_____

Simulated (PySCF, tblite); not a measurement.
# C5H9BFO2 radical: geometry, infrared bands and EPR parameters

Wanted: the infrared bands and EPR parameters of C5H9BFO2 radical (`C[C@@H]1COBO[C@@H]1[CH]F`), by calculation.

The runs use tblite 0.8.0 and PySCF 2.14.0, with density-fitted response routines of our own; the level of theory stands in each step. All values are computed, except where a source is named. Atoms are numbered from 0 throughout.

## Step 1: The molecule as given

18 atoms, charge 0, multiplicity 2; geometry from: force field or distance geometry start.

_____

▸ **Requirement**
When transcribing the data, keep every line exactly as it is.

▸ **Exercise solution**
Simulated (PySCF, tblite); not a measurement.
# C5H9BFO2 radical: geometry, infrared bands and EPR parameters

Wanted: the infrared bands and EPR parameters of C5H9BFO2 radical (`C[C@@H]1COBO[C@@H]1[CH]F`), by calculation.

The runs use tblite 0.8.0 and PySCF 2.14.0, with density-fitted response routines of our own; the level of theory stands in each step. All values are computed, except where a source is named. Atoms are numbered from 0 throughout.

## Step 1: The molecule as given

18 atoms, charge 0, multiplicity 2; geometry from: force field or distance geometry start.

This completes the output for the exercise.